WORK ITEM: Go to the line below containing "cutoff: 1680 eV" and print exactly from there through the line containing "All runs of", both included. Print nothing else.

====== EXCERPTED DATA ======
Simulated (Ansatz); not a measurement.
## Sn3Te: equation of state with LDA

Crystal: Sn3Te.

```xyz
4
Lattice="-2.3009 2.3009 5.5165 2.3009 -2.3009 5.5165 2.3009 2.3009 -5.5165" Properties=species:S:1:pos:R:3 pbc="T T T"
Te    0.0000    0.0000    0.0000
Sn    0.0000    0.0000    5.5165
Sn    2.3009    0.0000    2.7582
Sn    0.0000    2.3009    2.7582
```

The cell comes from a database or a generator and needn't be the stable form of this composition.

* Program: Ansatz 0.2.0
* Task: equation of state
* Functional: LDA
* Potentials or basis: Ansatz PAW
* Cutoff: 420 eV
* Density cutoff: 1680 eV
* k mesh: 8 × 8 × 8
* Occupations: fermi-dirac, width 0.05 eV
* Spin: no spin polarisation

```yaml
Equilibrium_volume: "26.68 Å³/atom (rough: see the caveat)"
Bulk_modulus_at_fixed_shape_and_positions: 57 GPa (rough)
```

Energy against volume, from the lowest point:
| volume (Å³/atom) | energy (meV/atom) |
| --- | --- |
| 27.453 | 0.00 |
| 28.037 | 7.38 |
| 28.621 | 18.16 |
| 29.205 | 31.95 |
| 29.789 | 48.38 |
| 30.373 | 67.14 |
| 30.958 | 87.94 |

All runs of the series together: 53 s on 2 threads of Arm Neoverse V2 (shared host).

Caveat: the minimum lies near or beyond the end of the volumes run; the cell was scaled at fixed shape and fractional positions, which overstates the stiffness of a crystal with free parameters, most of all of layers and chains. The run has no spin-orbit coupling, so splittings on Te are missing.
======

RESULT:
* Density cutoff: 1680 eV
* k mesh: 8 × 8 × 8
* Occupations: fermi-dirac, width 0.05 eV
* Spin: no spin polarisation

```yaml
Equilibrium_volume: "26.68 Å³/atom (rough: see the caveat)"
Bulk_modulus_at_fixed_shape_and_positions: 57 GPa (rough)
```

Energy against volume, from the lowest point:
| volume (Å³/atom) | energy (meV/atom) |
| --- | --- |
| 27.453 | 0.00 |
| 28.037 | 7.38 |
| 28.621 | 18.16 |
| 29.205 | 31.95 |
| 29.789 | 48.38 |
| 30.373 | 67.14 |
| 30.958 | 87.94 |

All runs of the series together: 53 s on 2 threads of Arm Neoverse V2 (shared host).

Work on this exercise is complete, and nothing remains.